==== Material supplied
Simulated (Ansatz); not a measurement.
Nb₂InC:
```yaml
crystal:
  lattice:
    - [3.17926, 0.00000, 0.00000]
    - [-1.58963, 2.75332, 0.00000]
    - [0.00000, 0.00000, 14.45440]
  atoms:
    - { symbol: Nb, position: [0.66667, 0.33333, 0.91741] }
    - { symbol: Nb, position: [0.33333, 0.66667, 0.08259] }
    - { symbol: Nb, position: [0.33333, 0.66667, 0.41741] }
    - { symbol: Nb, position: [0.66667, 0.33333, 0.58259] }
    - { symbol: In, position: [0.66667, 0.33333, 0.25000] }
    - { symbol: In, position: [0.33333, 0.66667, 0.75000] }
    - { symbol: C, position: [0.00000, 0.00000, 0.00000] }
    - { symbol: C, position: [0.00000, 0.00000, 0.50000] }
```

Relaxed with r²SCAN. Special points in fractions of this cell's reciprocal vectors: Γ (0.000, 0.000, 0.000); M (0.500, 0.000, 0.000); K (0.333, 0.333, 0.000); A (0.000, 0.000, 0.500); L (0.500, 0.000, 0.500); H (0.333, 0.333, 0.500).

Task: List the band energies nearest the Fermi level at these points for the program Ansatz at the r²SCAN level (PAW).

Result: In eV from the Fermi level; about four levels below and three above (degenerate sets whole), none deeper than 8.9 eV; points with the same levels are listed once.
========

* Activity: Please copy, exactly as written, every line in the listing above from the line with "Relaxed with r²SCAN." up to and including the line with "Task: List the".

* Expected answer:
Relaxed with r²SCAN. Special points in fractions of this cell's reciprocal vectors: Γ (0.000, 0.000, 0.000); M (0.500, 0.000, 0.000); K (0.333, 0.333, 0.000); A (0.000, 0.000, 0.500); L (0.500, 0.000, 0.500); H (0.333, 0.333, 0.500).

Task: List the band energies nearest the Fermi level at these points for the program Ansatz at the r²SCAN level (PAW).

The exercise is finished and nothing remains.